■ **Dataset extract**:
---+---
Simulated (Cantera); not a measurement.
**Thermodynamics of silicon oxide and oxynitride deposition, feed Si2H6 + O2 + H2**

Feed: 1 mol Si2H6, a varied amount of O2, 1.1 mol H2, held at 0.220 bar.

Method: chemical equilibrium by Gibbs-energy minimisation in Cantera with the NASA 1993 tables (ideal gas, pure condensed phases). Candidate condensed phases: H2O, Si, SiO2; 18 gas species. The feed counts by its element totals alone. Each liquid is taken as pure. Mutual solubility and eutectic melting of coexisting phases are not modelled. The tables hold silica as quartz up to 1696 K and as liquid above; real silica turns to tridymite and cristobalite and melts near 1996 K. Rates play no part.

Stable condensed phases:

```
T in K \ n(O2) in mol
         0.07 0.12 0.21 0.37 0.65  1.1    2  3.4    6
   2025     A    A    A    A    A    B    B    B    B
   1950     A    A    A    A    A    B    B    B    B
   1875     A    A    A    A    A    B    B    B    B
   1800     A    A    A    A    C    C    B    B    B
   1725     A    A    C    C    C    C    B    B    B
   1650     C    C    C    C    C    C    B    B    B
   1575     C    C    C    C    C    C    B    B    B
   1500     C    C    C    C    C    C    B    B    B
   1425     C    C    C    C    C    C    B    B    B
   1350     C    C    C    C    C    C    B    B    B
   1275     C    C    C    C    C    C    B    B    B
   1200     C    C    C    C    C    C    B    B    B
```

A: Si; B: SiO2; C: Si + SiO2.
---+---

Your task is to quote the lines above, beginning with the first and ending with the one that holds "Feed: 1 mol".

Simulated (Cantera); not a measurement.
**Thermodynamics of silicon oxide and oxynitride deposition, feed Si2H6 + O2 + H2**

Feed: 1 mol Si2H6, a varied amount of O2, 1.1 mol H2, held at 0.220 bar.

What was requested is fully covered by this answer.